(Data shown Opens)

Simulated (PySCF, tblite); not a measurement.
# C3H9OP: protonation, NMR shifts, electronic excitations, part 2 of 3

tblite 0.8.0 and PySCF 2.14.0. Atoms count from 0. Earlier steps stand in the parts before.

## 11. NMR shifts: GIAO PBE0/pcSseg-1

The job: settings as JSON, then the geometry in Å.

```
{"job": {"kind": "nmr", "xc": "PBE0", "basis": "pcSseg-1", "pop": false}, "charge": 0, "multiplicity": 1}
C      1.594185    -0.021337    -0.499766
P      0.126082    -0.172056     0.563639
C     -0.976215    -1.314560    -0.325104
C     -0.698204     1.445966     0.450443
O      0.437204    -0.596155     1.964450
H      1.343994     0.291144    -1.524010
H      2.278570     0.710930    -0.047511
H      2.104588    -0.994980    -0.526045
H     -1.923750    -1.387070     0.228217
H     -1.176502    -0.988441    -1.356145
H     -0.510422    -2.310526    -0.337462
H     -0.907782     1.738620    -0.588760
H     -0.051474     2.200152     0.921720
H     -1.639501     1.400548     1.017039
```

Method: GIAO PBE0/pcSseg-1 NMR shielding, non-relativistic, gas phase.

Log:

(Data shown Closes)

Task item. Repeat every record, keeping each line exactly as it is.

Response area.
Simulated (PySCF, tblite); not a measurement.
# C3H9OP: protonation, NMR shifts, electronic excitations, part 2 of 3

tblite 0.8.0 and PySCF 2.14.0. Atoms count from 0. Earlier steps stand in the parts before.

## 11. NMR shifts: GIAO PBE0/pcSseg-1

The job: settings as JSON, then the geometry in Å.

```
{"job": {"kind": "nmr", "xc": "PBE0", "basis": "pcSseg-1", "pop": false}, "charge": 0, "multiplicity": 1}
C      1.594185    -0.021337    -0.499766
P      0.126082    -0.172056     0.563639
C     -0.976215    -1.314560    -0.325104
C     -0.698204     1.445966     0.450443
O      0.437204    -0.596155     1.964450
H      1.343994     0.291144    -1.524010
H      2.278570     0.710930    -0.047511
H      2.104588    -0.994980    -0.526045
H     -1.923750    -1.387070     0.228217
H     -1.176502    -0.988441    -1.356145
H     -0.510422    -2.310526    -0.337462
H     -0.907782     1.738620    -0.588760
H     -0.051474     2.200152     0.921720
H     -1.639501     1.400548     1.017039
```

Method: GIAO PBE0/pcSseg-1 NMR shielding, non-relativistic, gas phase.

Log:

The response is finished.